── Data under study ──

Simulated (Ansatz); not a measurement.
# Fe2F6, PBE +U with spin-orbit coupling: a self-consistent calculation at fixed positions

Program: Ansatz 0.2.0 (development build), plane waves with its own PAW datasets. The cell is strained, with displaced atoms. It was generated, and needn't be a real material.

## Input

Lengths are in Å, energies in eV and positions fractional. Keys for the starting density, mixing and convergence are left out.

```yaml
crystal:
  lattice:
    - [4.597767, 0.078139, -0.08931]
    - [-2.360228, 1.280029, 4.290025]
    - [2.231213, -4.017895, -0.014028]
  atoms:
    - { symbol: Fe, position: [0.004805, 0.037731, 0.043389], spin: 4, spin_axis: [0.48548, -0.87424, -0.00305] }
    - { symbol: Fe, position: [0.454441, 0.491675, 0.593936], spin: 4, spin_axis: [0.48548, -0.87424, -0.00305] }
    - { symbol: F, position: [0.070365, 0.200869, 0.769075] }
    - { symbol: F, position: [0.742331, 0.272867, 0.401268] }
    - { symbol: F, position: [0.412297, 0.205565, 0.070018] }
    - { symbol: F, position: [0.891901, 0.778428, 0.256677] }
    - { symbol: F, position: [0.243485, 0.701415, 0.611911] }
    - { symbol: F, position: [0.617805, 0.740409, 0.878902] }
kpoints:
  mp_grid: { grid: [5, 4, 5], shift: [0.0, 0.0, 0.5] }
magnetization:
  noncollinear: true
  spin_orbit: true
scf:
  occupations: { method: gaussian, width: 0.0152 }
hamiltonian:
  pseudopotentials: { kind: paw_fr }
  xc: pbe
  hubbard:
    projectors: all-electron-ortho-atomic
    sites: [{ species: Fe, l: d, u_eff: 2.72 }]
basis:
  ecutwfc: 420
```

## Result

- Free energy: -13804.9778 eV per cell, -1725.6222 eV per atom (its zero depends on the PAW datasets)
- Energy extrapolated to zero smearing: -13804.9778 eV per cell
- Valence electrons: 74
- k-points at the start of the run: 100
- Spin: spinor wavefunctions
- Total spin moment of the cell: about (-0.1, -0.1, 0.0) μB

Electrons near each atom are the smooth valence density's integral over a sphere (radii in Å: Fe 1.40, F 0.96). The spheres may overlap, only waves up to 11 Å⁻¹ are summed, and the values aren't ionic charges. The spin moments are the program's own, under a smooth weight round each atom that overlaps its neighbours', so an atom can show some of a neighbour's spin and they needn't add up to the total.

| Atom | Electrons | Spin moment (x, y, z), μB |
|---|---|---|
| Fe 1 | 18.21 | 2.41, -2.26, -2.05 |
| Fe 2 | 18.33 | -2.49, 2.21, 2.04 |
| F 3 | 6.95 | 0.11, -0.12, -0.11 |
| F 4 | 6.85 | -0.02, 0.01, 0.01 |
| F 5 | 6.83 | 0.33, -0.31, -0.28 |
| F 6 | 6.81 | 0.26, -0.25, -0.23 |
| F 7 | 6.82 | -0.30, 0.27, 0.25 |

───

§ **Exercise**
Look above for the line with "- Free energy: -13804.9778" and the line with "- Total spin"; transcribe both and all lines in between, exactly, and nothing else.

§ **Exercise answer**
- Free energy: -13804.9778 eV per cell, -1725.6222 eV per atom (its zero depends on the PAW datasets)
- Energy extrapolated to zero smearing: -13804.9778 eV per cell
- Valence electrons: 74
- k-points at the start of the run: 100
- Spin: spinor wavefunctions
- Total spin moment of the cell: about (-0.1, -0.1, 0.0) μB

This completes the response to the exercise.